▶ **WORK REQUEST**:
Word for word, the listing below should be printed again.

▶ **RECORDS PROVIDED**:
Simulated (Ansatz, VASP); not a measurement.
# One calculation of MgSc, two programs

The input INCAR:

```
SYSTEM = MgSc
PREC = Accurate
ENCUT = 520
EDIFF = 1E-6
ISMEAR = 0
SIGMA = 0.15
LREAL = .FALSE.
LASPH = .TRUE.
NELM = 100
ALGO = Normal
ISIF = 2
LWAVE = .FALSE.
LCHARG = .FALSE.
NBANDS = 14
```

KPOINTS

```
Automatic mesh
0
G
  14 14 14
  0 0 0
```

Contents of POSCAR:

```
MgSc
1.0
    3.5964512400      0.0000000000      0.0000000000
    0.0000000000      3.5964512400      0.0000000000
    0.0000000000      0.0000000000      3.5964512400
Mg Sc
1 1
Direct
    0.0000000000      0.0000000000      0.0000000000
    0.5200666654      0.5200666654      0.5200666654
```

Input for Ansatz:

▶ **EXERCISE OUTPUT**:
Simulated (Ansatz, VASP); not a measurement.
# One calculation of MgSc, two programs

The input INCAR:

```
SYSTEM = MgSc
PREC = Accurate
ENCUT = 520
EDIFF = 1E-6
ISMEAR = 0
SIGMA = 0.15
LREAL = .FALSE.
LASPH = .TRUE.
NELM = 100
ALGO = Normal
ISIF = 2
LWAVE = .FALSE.
LCHARG = .FALSE.
NBANDS = 14
```

KPOINTS

```
Automatic mesh
0
G
  14 14 14
  0 0 0
```

Contents of POSCAR:

```
MgSc
1.0
    3.5964512400      0.0000000000      0.0000000000
    0.0000000000      3.5964512400      0.0000000000
    0.0000000000      0.0000000000      3.5964512400
Mg Sc
1 1
Direct
    0.0000000000      0.0000000000      0.0000000000
    0.5200666654      0.5200666654      0.5200666654
```

Input for Ansatz:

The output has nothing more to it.